_Provided data_.
Content starts

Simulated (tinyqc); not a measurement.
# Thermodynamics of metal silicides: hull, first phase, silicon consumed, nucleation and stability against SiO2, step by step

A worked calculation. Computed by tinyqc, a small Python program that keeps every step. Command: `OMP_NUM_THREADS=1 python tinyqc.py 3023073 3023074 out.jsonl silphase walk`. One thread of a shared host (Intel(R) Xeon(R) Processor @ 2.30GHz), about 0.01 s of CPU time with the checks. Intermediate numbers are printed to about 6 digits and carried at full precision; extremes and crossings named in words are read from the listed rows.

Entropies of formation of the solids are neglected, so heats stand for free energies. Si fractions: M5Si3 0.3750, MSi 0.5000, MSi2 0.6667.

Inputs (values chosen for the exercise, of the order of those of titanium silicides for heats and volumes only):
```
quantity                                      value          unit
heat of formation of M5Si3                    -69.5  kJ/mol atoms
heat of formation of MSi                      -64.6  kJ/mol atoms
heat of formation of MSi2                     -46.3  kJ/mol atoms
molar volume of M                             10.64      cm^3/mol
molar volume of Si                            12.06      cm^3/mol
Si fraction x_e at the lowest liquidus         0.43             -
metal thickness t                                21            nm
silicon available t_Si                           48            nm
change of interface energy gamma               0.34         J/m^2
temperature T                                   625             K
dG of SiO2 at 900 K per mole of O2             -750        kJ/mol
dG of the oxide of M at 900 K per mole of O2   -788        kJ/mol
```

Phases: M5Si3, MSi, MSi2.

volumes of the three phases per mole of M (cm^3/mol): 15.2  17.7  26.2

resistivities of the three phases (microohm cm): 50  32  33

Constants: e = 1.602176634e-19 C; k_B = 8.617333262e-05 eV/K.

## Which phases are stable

Content ends

_Work instruction_. Repeat all of the listing above exactly, leaving nothing out.

_Your response_.
Simulated (tinyqc); not a measurement.
# Thermodynamics of metal silicides: hull, first phase, silicon consumed, nucleation and stability against SiO2, step by step

A worked calculation. Computed by tinyqc, a small Python program that keeps every step. Command: `OMP_NUM_THREADS=1 python tinyqc.py 3023073 3023074 out.jsonl silphase walk`. One thread of a shared host (Intel(R) Xeon(R) Processor @ 2.30GHz), about 0.01 s of CPU time with the checks. Intermediate numbers are printed to about 6 digits and carried at full precision; extremes and crossings named in words are read from the listed rows.

Entropies of formation of the solids are neglected, so heats stand for free energies. Si fractions: M5Si3 0.3750, MSi 0.5000, MSi2 0.6667.

Inputs (values chosen for the exercise, of the order of those of titanium silicides for heats and volumes only):
```
quantity                                      value          unit
heat of formation of M5Si3                    -69.5  kJ/mol atoms
heat of formation of MSi                      -64.6  kJ/mol atoms
heat of formation of MSi2                     -46.3  kJ/mol atoms
molar volume of M                             10.64      cm^3/mol
molar volume of Si                            12.06      cm^3/mol
Si fraction x_e at the lowest liquidus         0.43             -
metal thickness t                                21            nm
silicon available t_Si                           48            nm
change of interface energy gamma               0.34         J/m^2
temperature T                                   625             K
dG of SiO2 at 900 K per mole of O2             -750        kJ/mol
dG of the oxide of M at 900 K per mole of O2   -788        kJ/mol
```

Phases: M5Si3, MSi, MSi2.

volumes of the three phases per mole of M (cm^3/mol): 15.2  17.7  26.2

resistivities of the three phases (microohm cm): 50  32  33

Constants: e = 1.602176634e-19 C; k_B = 8.617333262e-05 eV/K.

## Which phases are stable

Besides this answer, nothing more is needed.